════════

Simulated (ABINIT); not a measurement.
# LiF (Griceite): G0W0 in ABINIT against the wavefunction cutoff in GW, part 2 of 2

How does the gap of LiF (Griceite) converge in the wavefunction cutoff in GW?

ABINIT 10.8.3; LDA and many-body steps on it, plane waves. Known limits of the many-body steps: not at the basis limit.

════════

**WORK INSTRUCTION**
Once more, write all of the records exactly as given.

**TASK OUTPUT**
Simulated (ABINIT); not a measurement.
# LiF (Griceite): G0W0 in ABINIT against the wavefunction cutoff in GW, part 2 of 2

How does the gap of LiF (Griceite) converge in the wavefunction cutoff in GW?

ABINIT 10.8.3; LDA and many-body steps on it, plane waves. Known limits of the many-body steps: not at the basis limit.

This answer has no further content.